DATA FOR ANALYSIS:
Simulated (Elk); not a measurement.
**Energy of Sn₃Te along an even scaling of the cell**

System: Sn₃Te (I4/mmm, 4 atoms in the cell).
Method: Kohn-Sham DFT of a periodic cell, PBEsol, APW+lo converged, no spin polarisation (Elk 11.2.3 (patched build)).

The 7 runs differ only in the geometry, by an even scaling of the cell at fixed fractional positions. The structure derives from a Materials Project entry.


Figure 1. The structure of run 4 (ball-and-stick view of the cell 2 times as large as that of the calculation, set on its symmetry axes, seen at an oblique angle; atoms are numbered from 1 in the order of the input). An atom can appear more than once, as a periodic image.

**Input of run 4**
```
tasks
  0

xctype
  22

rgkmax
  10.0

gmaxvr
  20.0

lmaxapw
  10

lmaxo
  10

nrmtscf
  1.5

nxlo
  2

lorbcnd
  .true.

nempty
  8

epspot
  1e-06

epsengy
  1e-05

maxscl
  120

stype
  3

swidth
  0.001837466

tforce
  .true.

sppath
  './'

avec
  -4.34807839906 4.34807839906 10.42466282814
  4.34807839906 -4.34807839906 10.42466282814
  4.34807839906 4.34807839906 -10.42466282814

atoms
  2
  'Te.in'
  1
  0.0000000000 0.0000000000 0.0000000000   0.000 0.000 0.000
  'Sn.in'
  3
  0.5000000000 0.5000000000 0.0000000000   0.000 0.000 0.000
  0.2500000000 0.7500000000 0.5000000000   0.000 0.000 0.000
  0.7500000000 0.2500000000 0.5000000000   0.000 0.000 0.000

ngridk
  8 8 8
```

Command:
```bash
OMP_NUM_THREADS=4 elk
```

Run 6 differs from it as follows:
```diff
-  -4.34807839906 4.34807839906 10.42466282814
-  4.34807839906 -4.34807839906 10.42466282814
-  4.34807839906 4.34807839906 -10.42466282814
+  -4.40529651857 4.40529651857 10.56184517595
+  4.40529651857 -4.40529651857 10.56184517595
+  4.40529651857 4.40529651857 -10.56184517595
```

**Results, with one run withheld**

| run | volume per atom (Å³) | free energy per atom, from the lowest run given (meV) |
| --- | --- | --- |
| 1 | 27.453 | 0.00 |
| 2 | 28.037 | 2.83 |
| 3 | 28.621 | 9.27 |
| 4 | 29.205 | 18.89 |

WORK TASK:
Starting from the top of the records and ending at the line that contains "The 7 runs differ", repeat each line exactly and return only those lines.

EXERCISE RESULT:
Simulated (Elk); not a measurement.
**Energy of Sn₃Te along an even scaling of the cell**

System: Sn₃Te (I4/mmm, 4 atoms in the cell).
Method: Kohn-Sham DFT of a periodic cell, PBEsol, APW+lo converged, no spin polarisation (Elk 11.2.3 (patched build)).

The 7 runs differ only in the geometry, by an even scaling of the cell at fixed fractional positions. The structure derives from a Materials Project entry.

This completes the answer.